■ **Work item**
Starting with the first line and ending with the line that holds "CH3BrGe has 6", repeat the material exactly.

━━━━━━━━
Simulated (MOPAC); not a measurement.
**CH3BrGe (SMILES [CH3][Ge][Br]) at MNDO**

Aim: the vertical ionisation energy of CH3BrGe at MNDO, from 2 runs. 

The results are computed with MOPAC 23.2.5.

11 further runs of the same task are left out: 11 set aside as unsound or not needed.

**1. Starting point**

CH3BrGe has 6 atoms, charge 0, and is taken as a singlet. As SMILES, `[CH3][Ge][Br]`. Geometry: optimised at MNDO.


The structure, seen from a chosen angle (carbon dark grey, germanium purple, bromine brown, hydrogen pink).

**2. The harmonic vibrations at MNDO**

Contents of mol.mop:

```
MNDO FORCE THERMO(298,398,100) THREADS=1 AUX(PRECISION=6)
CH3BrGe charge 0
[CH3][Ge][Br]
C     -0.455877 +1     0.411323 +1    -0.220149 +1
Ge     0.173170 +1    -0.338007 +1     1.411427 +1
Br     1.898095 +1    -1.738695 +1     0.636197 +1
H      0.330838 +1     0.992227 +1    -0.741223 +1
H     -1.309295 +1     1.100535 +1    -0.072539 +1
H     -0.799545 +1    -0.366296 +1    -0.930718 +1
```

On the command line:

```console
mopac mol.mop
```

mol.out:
━━━━━━━━

■ **Exercise output**
Simulated (MOPAC); not a measurement.
**CH3BrGe (SMILES [CH3][Ge][Br]) at MNDO**

Aim: the vertical ionisation energy of CH3BrGe at MNDO, from 2 runs. 

The results are computed with MOPAC 23.2.5.

11 further runs of the same task are left out: 11 set aside as unsound or not needed.

**1. Starting point**

CH3BrGe has 6 atoms, charge 0, and is taken as a singlet. As SMILES, `[CH3][Ge][Br]`. Geometry: optimised at MNDO.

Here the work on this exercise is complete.